··· Record set ···

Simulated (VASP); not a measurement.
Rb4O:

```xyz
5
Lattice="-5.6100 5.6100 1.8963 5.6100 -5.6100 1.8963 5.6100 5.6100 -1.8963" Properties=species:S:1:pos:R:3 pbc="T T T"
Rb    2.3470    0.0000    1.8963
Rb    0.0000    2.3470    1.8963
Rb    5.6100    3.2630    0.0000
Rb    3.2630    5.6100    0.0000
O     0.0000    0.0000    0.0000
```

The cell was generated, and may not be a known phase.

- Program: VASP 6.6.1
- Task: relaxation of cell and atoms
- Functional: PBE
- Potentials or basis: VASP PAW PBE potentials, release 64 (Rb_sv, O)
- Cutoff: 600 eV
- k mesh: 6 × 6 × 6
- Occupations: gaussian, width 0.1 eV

···

Work task: Above are the records; retype them all without a single difference.

Task output:
Simulated (VASP); not a measurement.
Rb4O:

```xyz
5
Lattice="-5.6100 5.6100 1.8963 5.6100 -5.6100 1.8963 5.6100 5.6100 -1.8963" Properties=species:S:1:pos:R:3 pbc="T T T"
Rb    2.3470    0.0000    1.8963
Rb    0.0000    2.3470    1.8963
Rb    5.6100    3.2630    0.0000
Rb    3.2630    5.6100    0.0000
O     0.0000    0.0000    0.0000
```

The cell was generated, and may not be a known phase.

- Program: VASP 6.6.1
- Task: relaxation of cell and atoms
- Functional: PBE
- Potentials or basis: VASP PAW PBE potentials, release 64 (Rb_sv, O)
- Cutoff: 600 eV
- k mesh: 6 × 6 × 6
- Occupations: gaussian, width 0.1 eV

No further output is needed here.